Activity
Of the lines listed below, return exactly those that run from the line containing "Two plane-wave programs on Au" through the line containing "LDA's correlation is", both included.

# # # # # # #

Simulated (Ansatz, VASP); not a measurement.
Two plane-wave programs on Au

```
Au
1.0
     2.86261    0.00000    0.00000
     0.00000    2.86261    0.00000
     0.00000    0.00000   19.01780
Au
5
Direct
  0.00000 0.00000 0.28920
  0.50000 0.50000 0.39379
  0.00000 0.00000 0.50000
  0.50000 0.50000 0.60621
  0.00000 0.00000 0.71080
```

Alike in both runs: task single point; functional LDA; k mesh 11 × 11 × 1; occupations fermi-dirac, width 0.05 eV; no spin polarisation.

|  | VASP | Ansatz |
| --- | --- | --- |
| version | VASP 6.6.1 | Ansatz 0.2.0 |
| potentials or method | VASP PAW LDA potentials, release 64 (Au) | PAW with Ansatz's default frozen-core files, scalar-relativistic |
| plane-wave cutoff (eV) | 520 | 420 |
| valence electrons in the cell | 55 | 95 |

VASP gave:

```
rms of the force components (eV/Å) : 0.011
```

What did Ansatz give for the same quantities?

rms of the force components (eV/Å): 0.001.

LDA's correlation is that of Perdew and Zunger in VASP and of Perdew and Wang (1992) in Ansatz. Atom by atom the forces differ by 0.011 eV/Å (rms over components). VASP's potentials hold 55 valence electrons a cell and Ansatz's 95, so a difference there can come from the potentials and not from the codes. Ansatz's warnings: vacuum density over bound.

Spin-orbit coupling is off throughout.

# # # # # # #

Expected answer
Two plane-wave programs on Au

```
Au
1.0
     2.86261    0.00000    0.00000
     0.00000    2.86261    0.00000
     0.00000    0.00000   19.01780
Au
5
Direct
  0.00000 0.00000 0.28920
  0.50000 0.50000 0.39379
  0.00000 0.00000 0.50000
  0.50000 0.50000 0.60621
  0.00000 0.00000 0.71080
```

Alike in both runs: task single point; functional LDA; k mesh 11 × 11 × 1; occupations fermi-dirac, width 0.05 eV; no spin polarisation.

|  | VASP | Ansatz |
| --- | --- | --- |
| version | VASP 6.6.1 | Ansatz 0.2.0 |
| potentials or method | VASP PAW LDA potentials, release 64 (Au) | PAW with Ansatz's default frozen-core files, scalar-relativistic |
| plane-wave cutoff (eV) | 520 | 420 |
| valence electrons in the cell | 55 | 95 |

VASP gave:

```
rms of the force components (eV/Å) : 0.011
```

What did Ansatz give for the same quantities?

rms of the force components (eV/Å): 0.001.

LDA's correlation is that of Perdew and Zunger in VASP and of Perdew and Wang (1992) in Ansatz. Atom by atom the forces differ by 0.011 eV/Å (rms over components). VASP's potentials hold 55 valence electrons a cell and Ansatz's 95, so a difference there can come from the potentials and not from the codes. Ansatz's warnings: vacuum density over bound.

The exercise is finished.